### RECORDS SUPPLIED
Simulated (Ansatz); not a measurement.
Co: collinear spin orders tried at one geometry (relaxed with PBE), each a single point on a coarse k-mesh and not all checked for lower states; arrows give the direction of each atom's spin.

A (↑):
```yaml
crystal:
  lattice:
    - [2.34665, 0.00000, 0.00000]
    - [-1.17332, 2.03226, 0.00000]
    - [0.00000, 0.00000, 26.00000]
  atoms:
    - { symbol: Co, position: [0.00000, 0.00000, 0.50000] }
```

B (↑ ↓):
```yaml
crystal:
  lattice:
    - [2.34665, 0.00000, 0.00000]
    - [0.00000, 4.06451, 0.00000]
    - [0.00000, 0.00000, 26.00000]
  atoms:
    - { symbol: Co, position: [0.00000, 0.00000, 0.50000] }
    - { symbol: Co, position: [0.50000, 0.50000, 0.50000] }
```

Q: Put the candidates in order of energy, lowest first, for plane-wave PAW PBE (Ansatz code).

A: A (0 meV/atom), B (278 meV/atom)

### WORK ITEM
With no additions or omissions, transcribe every record.

### EXERCISE OUTPUT
Simulated (Ansatz); not a measurement.
Co: collinear spin orders tried at one geometry (relaxed with PBE), each a single point on a coarse k-mesh and not all checked for lower states; arrows give the direction of each atom's spin.

A (↑):
```yaml
crystal:
  lattice:
    - [2.34665, 0.00000, 0.00000]
    - [-1.17332, 2.03226, 0.00000]
    - [0.00000, 0.00000, 26.00000]
  atoms:
    - { symbol: Co, position: [0.00000, 0.00000, 0.50000] }
```

B (↑ ↓):
```yaml
crystal:
  lattice:
    - [2.34665, 0.00000, 0.00000]
    - [0.00000, 4.06451, 0.00000]
    - [0.00000, 0.00000, 26.00000]
  atoms:
    - { symbol: Co, position: [0.00000, 0.00000, 0.50000] }
    - { symbol: Co, position: [0.50000, 0.50000, 0.50000] }
```

Q: Put the candidates in order of energy, lowest first, for plane-wave PAW PBE (Ansatz code).

A: A (0 meV/atom), B (278 meV/atom)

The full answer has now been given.